Activity >>
Return the full set of records, matching them character for character.

--

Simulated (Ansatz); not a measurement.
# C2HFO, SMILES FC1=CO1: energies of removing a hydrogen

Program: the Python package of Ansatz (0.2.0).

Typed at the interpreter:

--

Solution >>
Simulated (Ansatz); not a measurement.
# C2HFO, SMILES FC1=CO1: energies of removing a hydrogen

Program: the Python package of Ansatz (0.2.0).

Typed at the interpreter:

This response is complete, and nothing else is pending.